== Given entries

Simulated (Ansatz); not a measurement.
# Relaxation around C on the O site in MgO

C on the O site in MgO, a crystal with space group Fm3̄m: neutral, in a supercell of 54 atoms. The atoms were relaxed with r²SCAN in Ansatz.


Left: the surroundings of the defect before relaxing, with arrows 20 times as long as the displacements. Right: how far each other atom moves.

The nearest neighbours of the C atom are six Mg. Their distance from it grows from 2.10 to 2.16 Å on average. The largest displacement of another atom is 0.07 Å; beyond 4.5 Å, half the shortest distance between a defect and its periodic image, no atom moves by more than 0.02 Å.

====

#### Task item
Repeat the data word for word, starting at its first line and stopping after the line that contains "C on the O site in MgO, a".

#### Task result
Simulated (Ansatz); not a measurement.
# Relaxation around C on the O site in MgO

C on the O site in MgO, a crystal with space group Fm3̄m: neutral, in a supercell of 54 atoms. The atoms were relaxed with r²SCAN in Ansatz.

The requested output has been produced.